● **INFORMATION**
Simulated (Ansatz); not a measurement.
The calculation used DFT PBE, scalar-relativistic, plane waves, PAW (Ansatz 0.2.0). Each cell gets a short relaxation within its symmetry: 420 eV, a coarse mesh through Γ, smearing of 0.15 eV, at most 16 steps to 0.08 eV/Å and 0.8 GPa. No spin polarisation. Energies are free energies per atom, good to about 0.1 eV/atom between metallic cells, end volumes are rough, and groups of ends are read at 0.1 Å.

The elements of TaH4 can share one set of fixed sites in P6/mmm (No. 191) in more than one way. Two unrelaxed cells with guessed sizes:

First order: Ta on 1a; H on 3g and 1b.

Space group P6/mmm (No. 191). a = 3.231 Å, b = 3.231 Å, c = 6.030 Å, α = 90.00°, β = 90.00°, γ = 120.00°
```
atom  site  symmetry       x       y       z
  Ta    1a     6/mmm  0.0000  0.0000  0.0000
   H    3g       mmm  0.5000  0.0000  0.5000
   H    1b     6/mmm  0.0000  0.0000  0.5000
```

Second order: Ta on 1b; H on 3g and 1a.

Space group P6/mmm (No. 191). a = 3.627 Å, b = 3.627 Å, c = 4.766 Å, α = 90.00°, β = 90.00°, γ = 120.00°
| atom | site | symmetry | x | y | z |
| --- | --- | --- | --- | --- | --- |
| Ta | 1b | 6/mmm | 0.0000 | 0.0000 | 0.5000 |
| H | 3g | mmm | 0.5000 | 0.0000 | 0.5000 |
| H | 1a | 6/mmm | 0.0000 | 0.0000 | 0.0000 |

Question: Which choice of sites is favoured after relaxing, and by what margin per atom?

● **ACTIVITY**
From the first line to the last, retype the records exactly as they stand above.

● **REPLY**
Simulated (Ansatz); not a measurement.
The calculation used DFT PBE, scalar-relativistic, plane waves, PAW (Ansatz 0.2.0). Each cell gets a short relaxation within its symmetry: 420 eV, a coarse mesh through Γ, smearing of 0.15 eV, at most 16 steps to 0.08 eV/Å and 0.8 GPa. No spin polarisation. Energies are free energies per atom, good to about 0.1 eV/atom between metallic cells, end volumes are rough, and groups of ends are read at 0.1 Å.

The elements of TaH4 can share one set of fixed sites in P6/mmm (No. 191) in more than one way. Two unrelaxed cells with guessed sizes:

First order: Ta on 1a; H on 3g and 1b.

Space group P6/mmm (No. 191). a = 3.231 Å, b = 3.231 Å, c = 6.030 Å, α = 90.00°, β = 90.00°, γ = 120.00°
```
atom  site  symmetry       x       y       z
  Ta    1a     6/mmm  0.0000  0.0000  0.0000
   H    3g       mmm  0.5000  0.0000  0.5000
   H    1b     6/mmm  0.0000  0.0000  0.5000
```

Second order: Ta on 1b; H on 3g and 1a.

Space group P6/mmm (No. 191). a = 3.627 Å, b = 3.627 Å, c = 4.766 Å, α = 90.00°, β = 90.00°, γ = 120.00°
| atom | site | symmetry | x | y | z |
| --- | --- | --- | --- | --- | --- |
| Ta | 1b | 6/mmm | 0.0000 | 0.0000 | 0.5000 |
| H | 3g | mmm | 0.5000 | 0.0000 | 0.5000 |
| H | 1a | 6/mmm | 0.0000 | 0.0000 | 0.0000 |

Question: Which choice of sites is favoured after relaxing, and by what margin per atom?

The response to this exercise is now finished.